→ **Dataset content**:
== Segment start ==

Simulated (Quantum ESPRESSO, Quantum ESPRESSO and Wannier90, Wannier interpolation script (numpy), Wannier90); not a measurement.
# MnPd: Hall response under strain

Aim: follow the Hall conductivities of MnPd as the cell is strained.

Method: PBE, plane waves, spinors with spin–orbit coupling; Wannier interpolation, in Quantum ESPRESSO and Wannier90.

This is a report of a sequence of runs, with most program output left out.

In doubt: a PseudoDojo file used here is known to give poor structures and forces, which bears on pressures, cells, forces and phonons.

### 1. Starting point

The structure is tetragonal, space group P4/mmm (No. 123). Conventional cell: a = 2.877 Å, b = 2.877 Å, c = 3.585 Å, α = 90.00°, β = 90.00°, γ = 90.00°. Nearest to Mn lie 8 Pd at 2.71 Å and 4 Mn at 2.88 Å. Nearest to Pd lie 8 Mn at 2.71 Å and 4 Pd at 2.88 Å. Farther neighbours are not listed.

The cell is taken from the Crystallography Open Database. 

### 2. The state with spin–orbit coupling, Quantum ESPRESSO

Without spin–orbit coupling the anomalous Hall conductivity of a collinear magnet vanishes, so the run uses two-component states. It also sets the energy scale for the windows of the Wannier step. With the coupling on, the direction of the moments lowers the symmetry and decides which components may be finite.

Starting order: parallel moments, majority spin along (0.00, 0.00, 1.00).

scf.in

== Segment end ==

→ **Work order**:
Output every record exactly as written, with nothing dropped.

→ **Answer box**:
Simulated (Quantum ESPRESSO, Quantum ESPRESSO and Wannier90, Wannier interpolation script (numpy), Wannier90); not a measurement.
# MnPd: Hall response under strain

Aim: follow the Hall conductivities of MnPd as the cell is strained.

Method: PBE, plane waves, spinors with spin–orbit coupling; Wannier interpolation, in Quantum ESPRESSO and Wannier90.

This is a report of a sequence of runs, with most program output left out.

In doubt: a PseudoDojo file used here is known to give poor structures and forces, which bears on pressures, cells, forces and phonons.

### 1. Starting point

The structure is tetragonal, space group P4/mmm (No. 123). Conventional cell: a = 2.877 Å, b = 2.877 Å, c = 3.585 Å, α = 90.00°, β = 90.00°, γ = 90.00°. Nearest to Mn lie 8 Pd at 2.71 Å and 4 Mn at 2.88 Å. Nearest to Pd lie 8 Mn at 2.71 Å and 4 Pd at 2.88 Å. Farther neighbours are not listed.

The cell is taken from the Crystallography Open Database. 

### 2. The state with spin–orbit coupling, Quantum ESPRESSO

Without spin–orbit coupling the anomalous Hall conductivity of a collinear magnet vanishes, so the run uses two-component states. It also sets the energy scale for the windows of the Wannier step. With the coupling on, the direction of the moments lowers the symmetry and decides which components may be finite.

Starting order: parallel moments, majority spin along (0.00, 0.00, 1.00).

scf.in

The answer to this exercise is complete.